▶ **Required action**
Send every record back word for word.

▶ **Raw data**
+++

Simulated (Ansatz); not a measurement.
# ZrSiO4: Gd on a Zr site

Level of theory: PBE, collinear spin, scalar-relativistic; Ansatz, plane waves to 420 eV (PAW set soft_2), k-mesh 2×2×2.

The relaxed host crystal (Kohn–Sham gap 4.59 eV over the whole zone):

+++

▶ **Answer space**
Simulated (Ansatz); not a measurement.
# ZrSiO4: Gd on a Zr site

Level of theory: PBE, collinear spin, scalar-relativistic; Ansatz, plane waves to 420 eV (PAW set soft_2), k-mesh 2×2×2.

The relaxed host crystal (Kohn–Sham gap 4.59 eV over the whole zone):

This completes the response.